§ **Source material**
◇ ◇ ◇ ◇ ◇
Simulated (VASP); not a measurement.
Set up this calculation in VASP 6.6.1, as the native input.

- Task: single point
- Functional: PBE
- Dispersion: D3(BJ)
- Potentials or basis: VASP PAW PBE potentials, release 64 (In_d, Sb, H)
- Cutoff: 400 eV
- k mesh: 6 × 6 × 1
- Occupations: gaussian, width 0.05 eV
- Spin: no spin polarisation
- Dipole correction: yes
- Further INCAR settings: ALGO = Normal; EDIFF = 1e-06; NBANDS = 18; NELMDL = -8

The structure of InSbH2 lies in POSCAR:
◇ ◇ ◇ ◇ ◇

The answer should consist of all the lines above, retyped exactly.

Simulated (VASP); not a measurement.
Set up this calculation in VASP 6.6.1, as the native input.

- Task: single point
- Functional: PBE
- Dispersion: D3(BJ)
- Potentials or basis: VASP PAW PBE potentials, release 64 (In_d, Sb, H)
- Cutoff: 400 eV
- k mesh: 6 × 6 × 1
- Occupations: gaussian, width 0.05 eV
- Spin: no spin polarisation
- Dipole correction: yes
- Further INCAR settings: ALGO = Normal; EDIFF = 1e-06; NBANDS = 18; NELMDL = -8

The structure of InSbH2 lies in POSCAR:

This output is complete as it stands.